□ □ □

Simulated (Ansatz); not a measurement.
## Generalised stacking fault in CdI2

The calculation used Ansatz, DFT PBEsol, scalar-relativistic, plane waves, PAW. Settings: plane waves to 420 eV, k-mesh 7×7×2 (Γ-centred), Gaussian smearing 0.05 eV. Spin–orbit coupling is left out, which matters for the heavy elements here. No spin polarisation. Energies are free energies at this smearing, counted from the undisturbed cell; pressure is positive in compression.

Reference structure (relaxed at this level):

□ □ □

ACTION ITEM:
The expected output is the exact run of lines from the start of the entries through the line with "## Generalised stacking fault in CdI2", inclusive.

RESPONSE:
Simulated (Ansatz); not a measurement.
## Generalised stacking fault in CdI2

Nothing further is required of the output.